Assignment:
The listing that follows is to be repeated exactly.

───
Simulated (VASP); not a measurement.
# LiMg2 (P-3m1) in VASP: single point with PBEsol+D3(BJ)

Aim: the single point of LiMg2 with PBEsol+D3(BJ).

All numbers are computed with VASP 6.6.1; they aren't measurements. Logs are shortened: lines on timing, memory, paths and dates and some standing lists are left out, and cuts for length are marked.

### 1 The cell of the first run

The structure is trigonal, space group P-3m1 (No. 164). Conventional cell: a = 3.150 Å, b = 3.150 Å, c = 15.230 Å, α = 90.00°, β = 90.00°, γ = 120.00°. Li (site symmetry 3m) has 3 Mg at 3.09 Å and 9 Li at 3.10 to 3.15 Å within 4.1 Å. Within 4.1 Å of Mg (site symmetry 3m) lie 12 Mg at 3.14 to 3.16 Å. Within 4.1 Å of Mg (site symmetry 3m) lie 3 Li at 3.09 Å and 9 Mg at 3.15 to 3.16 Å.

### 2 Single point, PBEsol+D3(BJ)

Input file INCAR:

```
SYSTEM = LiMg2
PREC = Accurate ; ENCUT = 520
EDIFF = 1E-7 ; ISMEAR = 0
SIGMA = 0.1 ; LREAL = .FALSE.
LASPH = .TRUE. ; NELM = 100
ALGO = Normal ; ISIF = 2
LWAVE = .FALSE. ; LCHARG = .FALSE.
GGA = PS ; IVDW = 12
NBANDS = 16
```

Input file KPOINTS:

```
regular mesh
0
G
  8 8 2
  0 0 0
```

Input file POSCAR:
───

Task response:
Simulated (VASP); not a measurement.
# LiMg2 (P-3m1) in VASP: single point with PBEsol+D3(BJ)

Aim: the single point of LiMg2 with PBEsol+D3(BJ).

All numbers are computed with VASP 6.6.1; they aren't measurements. Logs are shortened: lines on timing, memory, paths and dates and some standing lists are left out, and cuts for length are marked.

### 1 The cell of the first run

The structure is trigonal, space group P-3m1 (No. 164). Conventional cell: a = 3.150 Å, b = 3.150 Å, c = 15.230 Å, α = 90.00°, β = 90.00°, γ = 120.00°. Li (site symmetry 3m) has 3 Mg at 3.09 Å and 9 Li at 3.10 to 3.15 Å within 4.1 Å. Within 4.1 Å of Mg (site symmetry 3m) lie 12 Mg at 3.14 to 3.16 Å. Within 4.1 Å of Mg (site symmetry 3m) lie 3 Li at 3.09 Å and 9 Mg at 3.15 to 3.16 Å.

### 2 Single point, PBEsol+D3(BJ)

Input file INCAR:

```
SYSTEM = LiMg2
PREC = Accurate ; ENCUT = 520
EDIFF = 1E-7 ; ISMEAR = 0
SIGMA = 0.1 ; LREAL = .FALSE.
LASPH = .TRUE. ; NELM = 100
ALGO = Normal ; ISIF = 2
LWAVE = .FALSE. ; LCHARG = .FALSE.
GGA = PS ; IVDW = 12
NBANDS = 16
```

Input file KPOINTS:

```
regular mesh
0
G
  8 8 2
  0 0 0
```

Input file POSCAR:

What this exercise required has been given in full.